Required action: Retype the records in full, keeping each character as it is.

::::

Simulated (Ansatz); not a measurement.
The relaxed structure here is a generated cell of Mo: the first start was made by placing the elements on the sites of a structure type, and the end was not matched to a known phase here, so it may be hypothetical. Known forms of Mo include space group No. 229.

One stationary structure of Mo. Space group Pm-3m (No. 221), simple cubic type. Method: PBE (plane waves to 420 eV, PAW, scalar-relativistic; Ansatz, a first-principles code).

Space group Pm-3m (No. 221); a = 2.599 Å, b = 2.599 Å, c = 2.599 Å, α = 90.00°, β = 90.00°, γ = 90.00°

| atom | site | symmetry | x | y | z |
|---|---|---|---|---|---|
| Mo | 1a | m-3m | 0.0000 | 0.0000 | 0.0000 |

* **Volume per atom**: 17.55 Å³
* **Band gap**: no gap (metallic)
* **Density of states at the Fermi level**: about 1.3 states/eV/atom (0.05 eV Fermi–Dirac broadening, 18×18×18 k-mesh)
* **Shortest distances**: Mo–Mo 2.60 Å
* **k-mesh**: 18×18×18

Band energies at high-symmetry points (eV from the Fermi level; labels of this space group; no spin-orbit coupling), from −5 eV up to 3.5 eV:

::::

Response box:
Simulated (Ansatz); not a measurement.
The relaxed structure here is a generated cell of Mo: the first start was made by placing the elements on the sites of a structure type, and the end was not matched to a known phase here, so it may be hypothetical. Known forms of Mo include space group No. 229.

One stationary structure of Mo. Space group Pm-3m (No. 221), simple cubic type. Method: PBE (plane waves to 420 eV, PAW, scalar-relativistic; Ansatz, a first-principles code).

Space group Pm-3m (No. 221); a = 2.599 Å, b = 2.599 Å, c = 2.599 Å, α = 90.00°, β = 90.00°, γ = 90.00°

| atom | site | symmetry | x | y | z |
|---|---|---|---|---|---|
| Mo | 1a | m-3m | 0.0000 | 0.0000 | 0.0000 |

* **Volume per atom**: 17.55 Å³
* **Band gap**: no gap (metallic)
* **Density of states at the Fermi level**: about 1.3 states/eV/atom (0.05 eV Fermi–Dirac broadening, 18×18×18 k-mesh)
* **Shortest distances**: Mo–Mo 2.60 Å
* **k-mesh**: 18×18×18

Band energies at high-symmetry points (eV from the Fermi level; labels of this space group; no spin-orbit coupling), from −5 eV up to 3.5 eV:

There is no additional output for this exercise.